**PROVIDED DATA:**
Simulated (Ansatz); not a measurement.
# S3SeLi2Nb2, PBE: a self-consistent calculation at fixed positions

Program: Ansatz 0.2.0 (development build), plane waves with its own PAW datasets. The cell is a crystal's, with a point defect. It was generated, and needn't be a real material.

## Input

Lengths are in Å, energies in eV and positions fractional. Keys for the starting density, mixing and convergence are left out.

**TASK ITEM:**
Print again each line of the listing above, exactly as it appears.

**TASK SOLUTION:**
Simulated (Ansatz); not a measurement.
# S3SeLi2Nb2, PBE: a self-consistent calculation at fixed positions

Program: Ansatz 0.2.0 (development build), plane waves with its own PAW datasets. The cell is a crystal's, with a point defect. It was generated, and needn't be a real material.

## Input

Lengths are in Å, energies in eV and positions fractional. Keys for the starting density, mixing and convergence are left out.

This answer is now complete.